*Exercise*
Word for word, return the entries listed below.

*Data extracts*
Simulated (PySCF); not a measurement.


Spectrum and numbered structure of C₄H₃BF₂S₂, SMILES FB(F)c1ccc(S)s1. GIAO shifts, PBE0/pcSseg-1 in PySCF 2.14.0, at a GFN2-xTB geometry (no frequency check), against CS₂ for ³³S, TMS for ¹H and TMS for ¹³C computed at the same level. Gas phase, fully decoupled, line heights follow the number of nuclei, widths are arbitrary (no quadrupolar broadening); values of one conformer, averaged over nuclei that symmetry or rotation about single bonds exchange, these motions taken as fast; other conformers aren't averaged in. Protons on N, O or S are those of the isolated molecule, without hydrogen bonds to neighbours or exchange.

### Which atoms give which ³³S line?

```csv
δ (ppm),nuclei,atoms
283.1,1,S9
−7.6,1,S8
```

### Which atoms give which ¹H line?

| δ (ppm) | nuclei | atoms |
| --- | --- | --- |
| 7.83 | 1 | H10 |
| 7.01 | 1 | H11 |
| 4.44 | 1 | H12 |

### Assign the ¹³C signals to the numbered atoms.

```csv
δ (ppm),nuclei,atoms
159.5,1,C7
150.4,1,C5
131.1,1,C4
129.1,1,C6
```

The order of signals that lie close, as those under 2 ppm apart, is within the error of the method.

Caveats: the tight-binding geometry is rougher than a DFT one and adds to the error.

*Response box*
Simulated (PySCF); not a measurement.


Spectrum and numbered structure of C₄H₃BF₂S₂, SMILES FB(F)c1ccc(S)s1. GIAO shifts, PBE0/pcSseg-1 in PySCF 2.14.0, at a GFN2-xTB geometry (no frequency check), against CS₂ for ³³S, TMS for ¹H and TMS for ¹³C computed at the same level. Gas phase, fully decoupled, line heights follow the number of nuclei, widths are arbitrary (no quadrupolar broadening); values of one conformer, averaged over nuclei that symmetry or rotation about single bonds exchange, these motions taken as fast; other conformers aren't averaged in. Protons on N, O or S are those of the isolated molecule, without hydrogen bonds to neighbours or exchange.

### Which atoms give which ³³S line?

```csv
δ (ppm),nuclei,atoms
283.1,1,S9
−7.6,1,S8
```

### Which atoms give which ¹H line?

| δ (ppm) | nuclei | atoms |
| --- | --- | --- |
| 7.83 | 1 | H10 |
| 7.01 | 1 | H11 |
| 4.44 | 1 | H12 |

### Assign the ¹³C signals to the numbered atoms.

```csv
δ (ppm),nuclei,atoms
159.5,1,C7
150.4,1,C5
131.1,1,C4
129.1,1,C6
```

The order of signals that lie close, as those under 2 ppm apart, is within the error of the method.

Caveats: the tight-binding geometry is rougher than a DFT one and adds to the error.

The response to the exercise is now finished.